■ Assigned task ■
Please repeat all of the records, keeping every word unchanged.

■ Given records ■
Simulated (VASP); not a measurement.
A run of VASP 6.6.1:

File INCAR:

■ Solution ■
Simulated (VASP); not a measurement.
A run of VASP 6.6.1:

File INCAR:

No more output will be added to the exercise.